* _ASSIGNMENT_: Copy the data exactly. Leave nothing out.

* _RECORD EXCERPTS_:
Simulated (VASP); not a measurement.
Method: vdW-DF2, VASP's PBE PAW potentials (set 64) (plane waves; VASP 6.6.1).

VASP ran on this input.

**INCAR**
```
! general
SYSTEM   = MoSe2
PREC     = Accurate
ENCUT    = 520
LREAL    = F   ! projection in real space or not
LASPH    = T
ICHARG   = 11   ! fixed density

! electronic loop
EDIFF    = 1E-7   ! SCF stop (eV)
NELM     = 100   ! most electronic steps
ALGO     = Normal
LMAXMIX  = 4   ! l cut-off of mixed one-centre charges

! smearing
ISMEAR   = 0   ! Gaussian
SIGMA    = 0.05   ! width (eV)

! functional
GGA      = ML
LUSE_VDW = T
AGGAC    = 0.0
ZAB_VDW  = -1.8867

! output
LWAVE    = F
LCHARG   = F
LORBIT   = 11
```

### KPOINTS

* _TASK OUTPUT_:
Simulated (VASP); not a measurement.
Method: vdW-DF2, VASP's PBE PAW potentials (set 64) (plane waves; VASP 6.6.1).

VASP ran on this input.

**INCAR**
```
! general
SYSTEM   = MoSe2
PREC     = Accurate
ENCUT    = 520
LREAL    = F   ! projection in real space or not
LASPH    = T
ICHARG   = 11   ! fixed density

! electronic loop
EDIFF    = 1E-7   ! SCF stop (eV)
NELM     = 100   ! most electronic steps
ALGO     = Normal
LMAXMIX  = 4   ! l cut-off of mixed one-centre charges

! smearing
ISMEAR   = 0   ! Gaussian
SIGMA    = 0.05   ! width (eV)

! functional
GGA      = ML
LUSE_VDW = T
AGGAC    = 0.0
ZAB_VDW  = -1.8867

! output
LWAVE    = F
LCHARG   = F
LORBIT   = 11
```

### KPOINTS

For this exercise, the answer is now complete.